**Dataset content:**
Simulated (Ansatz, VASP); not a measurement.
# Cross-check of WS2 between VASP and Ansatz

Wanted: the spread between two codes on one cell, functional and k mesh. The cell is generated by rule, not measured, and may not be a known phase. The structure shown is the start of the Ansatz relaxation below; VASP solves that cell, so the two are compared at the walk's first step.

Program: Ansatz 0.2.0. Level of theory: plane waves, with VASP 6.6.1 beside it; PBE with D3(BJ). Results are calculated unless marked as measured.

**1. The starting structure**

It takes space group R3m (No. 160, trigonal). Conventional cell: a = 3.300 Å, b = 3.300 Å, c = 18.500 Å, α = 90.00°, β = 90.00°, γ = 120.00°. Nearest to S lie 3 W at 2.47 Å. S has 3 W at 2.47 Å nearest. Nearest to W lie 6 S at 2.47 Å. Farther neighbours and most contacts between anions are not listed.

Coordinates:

**Task item:** Print the lines above, unchanged, from the start of the records to the line with "The starting structure**", including that final line.

**Response area:**
Simulated (Ansatz, VASP); not a measurement.
# Cross-check of WS2 between VASP and Ansatz

Wanted: the spread between two codes on one cell, functional and k mesh. The cell is generated by rule, not measured, and may not be a known phase. The structure shown is the start of the Ansatz relaxation below; VASP solves that cell, so the two are compared at the walk's first step.

Program: Ansatz 0.2.0. Level of theory: plane waves, with VASP 6.6.1 beside it; PBE with D3(BJ). Results are calculated unless marked as measured.

**1. The starting structure**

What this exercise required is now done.